Required action: Among the entries below, only the lines starting at the one with "3 stationary structures" and ending at the one with "by how much?", both included, are to be printed exactly.

Information supplied:
· · ·

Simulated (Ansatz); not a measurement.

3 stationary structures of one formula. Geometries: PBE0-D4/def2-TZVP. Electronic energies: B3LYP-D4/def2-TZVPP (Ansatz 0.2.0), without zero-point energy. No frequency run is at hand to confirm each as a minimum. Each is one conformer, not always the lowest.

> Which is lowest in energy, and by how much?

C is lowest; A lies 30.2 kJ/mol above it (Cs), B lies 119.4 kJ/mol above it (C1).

· · ·

Exercise response:
3 stationary structures of one formula. Geometries: PBE0-D4/def2-TZVP. Electronic energies: B3LYP-D4/def2-TZVPP (Ansatz 0.2.0), without zero-point energy. No frequency run is at hand to confirm each as a minimum. Each is one conformer, not always the lowest.

> Which is lowest in energy, and by how much?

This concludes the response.